- _Excerpted data_:
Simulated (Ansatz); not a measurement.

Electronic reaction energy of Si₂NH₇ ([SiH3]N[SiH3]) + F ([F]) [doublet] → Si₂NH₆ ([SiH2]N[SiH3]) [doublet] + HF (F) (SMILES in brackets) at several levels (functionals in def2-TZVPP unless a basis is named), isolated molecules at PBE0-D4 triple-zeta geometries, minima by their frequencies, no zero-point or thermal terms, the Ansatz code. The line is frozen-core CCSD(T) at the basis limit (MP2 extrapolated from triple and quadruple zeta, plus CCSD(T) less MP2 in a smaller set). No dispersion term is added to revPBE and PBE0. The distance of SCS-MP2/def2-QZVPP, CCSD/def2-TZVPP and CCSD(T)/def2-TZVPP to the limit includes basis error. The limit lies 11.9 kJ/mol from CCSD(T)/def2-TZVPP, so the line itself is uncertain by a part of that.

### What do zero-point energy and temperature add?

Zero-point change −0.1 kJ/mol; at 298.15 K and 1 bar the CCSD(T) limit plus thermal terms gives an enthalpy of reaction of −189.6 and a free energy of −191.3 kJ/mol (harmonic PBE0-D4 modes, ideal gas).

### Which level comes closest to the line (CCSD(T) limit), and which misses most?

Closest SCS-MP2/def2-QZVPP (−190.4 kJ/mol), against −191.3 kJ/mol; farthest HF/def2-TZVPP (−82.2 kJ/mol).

- _Requirement_:
From the first line to the last, copy the data exactly.

- _Reply_:
Simulated (Ansatz); not a measurement.

Electronic reaction energy of Si₂NH₇ ([SiH3]N[SiH3]) + F ([F]) [doublet] → Si₂NH₆ ([SiH2]N[SiH3]) [doublet] + HF (F) (SMILES in brackets) at several levels (functionals in def2-TZVPP unless a basis is named), isolated molecules at PBE0-D4 triple-zeta geometries, minima by their frequencies, no zero-point or thermal terms, the Ansatz code. The line is frozen-core CCSD(T) at the basis limit (MP2 extrapolated from triple and quadruple zeta, plus CCSD(T) less MP2 in a smaller set). No dispersion term is added to revPBE and PBE0. The distance of SCS-MP2/def2-QZVPP, CCSD/def2-TZVPP and CCSD(T)/def2-TZVPP to the limit includes basis error. The limit lies 11.9 kJ/mol from CCSD(T)/def2-TZVPP, so the line itself is uncertain by a part of that.

### What do zero-point energy and temperature add?

Zero-point change −0.1 kJ/mol; at 298.15 K and 1 bar the CCSD(T) limit plus thermal terms gives an enthalpy of reaction of −189.6 and a free energy of −191.3 kJ/mol (harmonic PBE0-D4 modes, ideal gas).

### Which level comes closest to the line (CCSD(T) limit), and which misses most?

Closest SCS-MP2/def2-QZVPP (−190.4 kJ/mol), against −191.3 kJ/mol; farthest HF/def2-TZVPP (−82.2 kJ/mol).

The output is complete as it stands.